▸ Input data
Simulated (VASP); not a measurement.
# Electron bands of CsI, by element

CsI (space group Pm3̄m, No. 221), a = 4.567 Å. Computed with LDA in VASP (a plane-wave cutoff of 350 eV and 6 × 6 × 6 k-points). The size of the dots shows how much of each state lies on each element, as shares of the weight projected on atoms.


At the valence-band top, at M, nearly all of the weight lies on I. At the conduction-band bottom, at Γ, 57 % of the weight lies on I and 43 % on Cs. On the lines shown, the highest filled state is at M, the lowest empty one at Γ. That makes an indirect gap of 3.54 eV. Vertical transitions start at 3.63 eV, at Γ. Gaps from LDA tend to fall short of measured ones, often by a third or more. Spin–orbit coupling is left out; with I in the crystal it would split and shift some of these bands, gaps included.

▸ Work order
Restate word for word the lines above, beginning at the first one and ending at the line that carries "CsI (space group".

▸ Task solution
Simulated (VASP); not a measurement.
# Electron bands of CsI, by element

CsI (space group Pm3̄m, No. 221), a = 4.567 Å. Computed with LDA in VASP (a plane-wave cutoff of 350 eV and 6 × 6 × 6 k-points). The size of the dots shows how much of each state lies on each element, as shares of the weight projected on atoms.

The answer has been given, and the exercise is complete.